**EXERCISE**
Up to and including the line with "Program: Ansatz 0.2.0", repeat every line of the listing exactly, beginning at the first.

**PROVIDED RECORDS**
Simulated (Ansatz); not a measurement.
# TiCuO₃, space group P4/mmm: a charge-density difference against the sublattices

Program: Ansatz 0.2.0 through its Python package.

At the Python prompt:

**ANSWER AREA**
Simulated (Ansatz); not a measurement.
# TiCuO₃, space group P4/mmm: a charge-density difference against the sublattices

Program: Ansatz 0.2.0 through its Python package.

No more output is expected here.